'''
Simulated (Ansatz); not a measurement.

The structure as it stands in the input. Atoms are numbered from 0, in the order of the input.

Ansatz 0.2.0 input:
'''

EXERCISE: Return the opening line of the data and every line after it through the line containing "The structure as", please, exactly as written and with nothing added.

ANSWER SPACE:
Simulated (Ansatz); not a measurement.

The structure as it stands in the input. Atoms are numbered from 0, in the order of the input.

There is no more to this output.